Assignment → In the records below, find the line containing "Problem. Estimate from" and the line containing "A dash in the"; please repeat exactly the lines from one to the other, both included, and nothing more.

##### Supplied records

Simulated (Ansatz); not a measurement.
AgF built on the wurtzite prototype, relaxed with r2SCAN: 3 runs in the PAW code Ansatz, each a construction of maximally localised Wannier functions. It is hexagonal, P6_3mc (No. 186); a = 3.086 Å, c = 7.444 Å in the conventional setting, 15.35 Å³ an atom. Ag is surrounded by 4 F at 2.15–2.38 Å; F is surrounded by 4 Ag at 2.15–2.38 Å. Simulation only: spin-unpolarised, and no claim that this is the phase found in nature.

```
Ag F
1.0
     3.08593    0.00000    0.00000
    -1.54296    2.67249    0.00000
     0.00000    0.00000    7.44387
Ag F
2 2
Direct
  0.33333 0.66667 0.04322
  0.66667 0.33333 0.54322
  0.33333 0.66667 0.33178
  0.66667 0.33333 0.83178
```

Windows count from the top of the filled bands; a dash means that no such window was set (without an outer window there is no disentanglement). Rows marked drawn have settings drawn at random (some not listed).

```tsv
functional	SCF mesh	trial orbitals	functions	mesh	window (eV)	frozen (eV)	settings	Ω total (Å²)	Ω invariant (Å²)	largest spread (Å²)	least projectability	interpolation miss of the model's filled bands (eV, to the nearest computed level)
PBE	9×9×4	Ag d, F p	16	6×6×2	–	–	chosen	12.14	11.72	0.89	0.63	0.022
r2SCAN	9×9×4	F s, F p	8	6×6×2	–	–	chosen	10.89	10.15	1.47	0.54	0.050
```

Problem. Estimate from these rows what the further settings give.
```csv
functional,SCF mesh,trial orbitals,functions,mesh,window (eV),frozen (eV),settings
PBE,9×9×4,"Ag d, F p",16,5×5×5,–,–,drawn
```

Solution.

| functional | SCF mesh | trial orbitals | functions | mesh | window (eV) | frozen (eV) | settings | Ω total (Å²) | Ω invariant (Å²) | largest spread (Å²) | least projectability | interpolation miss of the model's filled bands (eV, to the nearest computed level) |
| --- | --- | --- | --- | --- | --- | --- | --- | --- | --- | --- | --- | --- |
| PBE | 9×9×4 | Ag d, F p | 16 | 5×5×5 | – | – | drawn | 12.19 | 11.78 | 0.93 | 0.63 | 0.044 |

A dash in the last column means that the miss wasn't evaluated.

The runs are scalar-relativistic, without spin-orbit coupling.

##########

Exercise output →
Problem. Estimate from these rows what the further settings give.
```csv
functional,SCF mesh,trial orbitals,functions,mesh,window (eV),frozen (eV),settings
PBE,9×9×4,"Ag d, F p",16,5×5×5,–,–,drawn
```

Solution.

| functional | SCF mesh | trial orbitals | functions | mesh | window (eV) | frozen (eV) | settings | Ω total (Å²) | Ω invariant (Å²) | largest spread (Å²) | least projectability | interpolation miss of the model's filled bands (eV, to the nearest computed level) |
| --- | --- | --- | --- | --- | --- | --- | --- | --- | --- | --- | --- | --- |
| PBE | 9×9×4 | Ag d, F p | 16 | 5×5×5 | – | – | drawn | 12.19 | 11.78 | 0.93 | 0.63 | 0.044 |

A dash in the last column means that the miss wasn't evaluated.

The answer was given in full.